Assigned task —
Would you write out all of the data exactly as it appears below?

***

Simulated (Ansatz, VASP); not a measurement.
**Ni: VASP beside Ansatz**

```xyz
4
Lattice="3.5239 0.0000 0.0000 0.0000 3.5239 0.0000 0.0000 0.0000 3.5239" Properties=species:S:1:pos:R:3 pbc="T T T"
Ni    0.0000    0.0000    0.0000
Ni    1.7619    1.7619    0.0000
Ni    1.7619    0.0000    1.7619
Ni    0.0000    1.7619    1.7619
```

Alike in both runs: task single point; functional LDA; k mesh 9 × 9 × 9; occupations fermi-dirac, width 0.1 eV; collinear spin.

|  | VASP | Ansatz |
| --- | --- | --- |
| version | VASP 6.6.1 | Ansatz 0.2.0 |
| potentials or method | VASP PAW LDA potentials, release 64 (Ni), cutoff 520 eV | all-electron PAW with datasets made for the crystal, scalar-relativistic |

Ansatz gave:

***

Written solution —
Simulated (Ansatz, VASP); not a measurement.
**Ni: VASP beside Ansatz**

```xyz
4
Lattice="3.5239 0.0000 0.0000 0.0000 3.5239 0.0000 0.0000 0.0000 3.5239" Properties=species:S:1:pos:R:3 pbc="T T T"
Ni    0.0000    0.0000    0.0000
Ni    1.7619    1.7619    0.0000
Ni    1.7619    0.0000    1.7619
Ni    0.0000    1.7619    1.7619
```

Alike in both runs: task single point; functional LDA; k mesh 9 × 9 × 9; occupations fermi-dirac, width 0.1 eV; collinear spin.

|  | VASP | Ansatz |
| --- | --- | --- |
| version | VASP 6.6.1 | Ansatz 0.2.0 |
| potentials or method | VASP PAW LDA potentials, release 64 (Ni), cutoff 520 eV | all-electron PAW with datasets made for the crystal, scalar-relativistic |

Ansatz gave:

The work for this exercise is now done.